◆ Work request
Copy out, word for word, the lines from the start of the data below through the line containing "The structure comes", and no others.

◆ Given data
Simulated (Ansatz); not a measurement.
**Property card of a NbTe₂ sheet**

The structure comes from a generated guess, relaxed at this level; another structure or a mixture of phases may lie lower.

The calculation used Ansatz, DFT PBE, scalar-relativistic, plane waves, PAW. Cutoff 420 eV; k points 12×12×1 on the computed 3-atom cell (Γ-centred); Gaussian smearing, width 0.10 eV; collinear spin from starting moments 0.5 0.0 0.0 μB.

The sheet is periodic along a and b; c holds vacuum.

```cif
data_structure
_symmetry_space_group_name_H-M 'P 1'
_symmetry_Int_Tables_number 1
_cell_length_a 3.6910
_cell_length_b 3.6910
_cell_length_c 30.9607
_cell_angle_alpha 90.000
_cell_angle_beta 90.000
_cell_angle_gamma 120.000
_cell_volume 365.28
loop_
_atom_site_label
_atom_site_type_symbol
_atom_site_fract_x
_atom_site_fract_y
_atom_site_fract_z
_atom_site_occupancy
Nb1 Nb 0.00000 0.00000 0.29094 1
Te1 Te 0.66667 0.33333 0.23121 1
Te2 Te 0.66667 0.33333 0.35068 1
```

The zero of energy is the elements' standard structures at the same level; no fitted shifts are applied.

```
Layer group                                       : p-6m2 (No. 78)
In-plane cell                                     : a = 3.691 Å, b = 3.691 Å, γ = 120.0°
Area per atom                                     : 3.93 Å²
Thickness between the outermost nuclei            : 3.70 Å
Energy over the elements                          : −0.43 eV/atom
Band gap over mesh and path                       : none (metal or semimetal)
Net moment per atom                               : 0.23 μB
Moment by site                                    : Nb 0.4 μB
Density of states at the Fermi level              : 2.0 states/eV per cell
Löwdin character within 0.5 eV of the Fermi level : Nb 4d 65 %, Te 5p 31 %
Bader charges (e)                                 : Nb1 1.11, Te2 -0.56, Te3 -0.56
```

◆ Response area
Simulated (Ansatz); not a measurement.
**Property card of a NbTe₂ sheet**

The structure comes from a generated guess, relaxed at this level; another structure or a mixture of phases may lie lower.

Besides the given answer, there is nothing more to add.